--- DATA PROVIDED Enclosed Below ---

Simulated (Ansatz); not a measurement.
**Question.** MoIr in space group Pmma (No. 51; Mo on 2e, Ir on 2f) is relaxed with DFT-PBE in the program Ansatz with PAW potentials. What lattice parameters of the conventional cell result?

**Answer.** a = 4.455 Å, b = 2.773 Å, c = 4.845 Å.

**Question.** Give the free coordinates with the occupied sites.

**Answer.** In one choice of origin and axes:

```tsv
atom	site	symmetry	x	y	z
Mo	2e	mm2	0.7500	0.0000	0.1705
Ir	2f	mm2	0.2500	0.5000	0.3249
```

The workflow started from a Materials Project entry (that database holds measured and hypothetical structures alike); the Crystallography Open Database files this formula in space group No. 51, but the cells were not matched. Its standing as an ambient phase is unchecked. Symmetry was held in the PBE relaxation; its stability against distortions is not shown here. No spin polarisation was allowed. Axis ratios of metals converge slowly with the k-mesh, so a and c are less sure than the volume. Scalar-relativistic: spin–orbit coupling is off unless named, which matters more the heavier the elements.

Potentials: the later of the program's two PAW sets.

--- End of Enclosed DATA PROVIDED ---

— ASSIGNMENT —
Taking the entries above, write out exactly the lines starting with the line containing "c = 4.845 Å." and going on through the line containing "The workflow started", both included, and nothing else.

— EXERCISE OUTPUT —
**Answer.** a = 4.455 Å, b = 2.773 Å, c = 4.845 Å.

**Question.** Give the free coordinates with the occupied sites.

**Answer.** In one choice of origin and axes:

```tsv
atom	site	symmetry	x	y	z
Mo	2e	mm2	0.7500	0.0000	0.1705
Ir	2f	mm2	0.2500	0.5000	0.3249
```

The workflow started from a Materials Project entry (that database holds measured and hypothetical structures alike); the Crystallography Open Database files this formula in space group No. 51, but the cells were not matched. Its standing as an ambient phase is unchecked. Symmetry was held in the PBE relaxation; its stability against distortions is not shown here. No spin polarisation was allowed. Axis ratios of metals converge slowly with the k-mesh, so a and c are less sure than the volume. Scalar-relativistic: spin–orbit coupling is off unless named, which matters more the heavier the elements.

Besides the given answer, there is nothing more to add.